------

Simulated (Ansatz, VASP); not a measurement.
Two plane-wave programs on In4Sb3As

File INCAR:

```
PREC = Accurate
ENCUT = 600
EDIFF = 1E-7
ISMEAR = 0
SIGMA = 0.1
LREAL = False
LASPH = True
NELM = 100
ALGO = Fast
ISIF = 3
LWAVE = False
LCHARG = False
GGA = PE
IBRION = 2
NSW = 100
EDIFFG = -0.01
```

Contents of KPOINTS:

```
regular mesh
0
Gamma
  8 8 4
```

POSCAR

------

_WORK TASK_
Print each record from the listing above exactly as it was given.

_YOUR RESPONSE_
Simulated (Ansatz, VASP); not a measurement.
Two plane-wave programs on In4Sb3As

File INCAR:

```
PREC = Accurate
ENCUT = 600
EDIFF = 1E-7
ISMEAR = 0
SIGMA = 0.1
LREAL = False
LASPH = True
NELM = 100
ALGO = Fast
ISIF = 3
LWAVE = False
LCHARG = False
GGA = PE
IBRION = 2
NSW = 100
EDIFFG = -0.01
```

Contents of KPOINTS:

```
regular mesh
0
Gamma
  8 8 4
```

POSCAR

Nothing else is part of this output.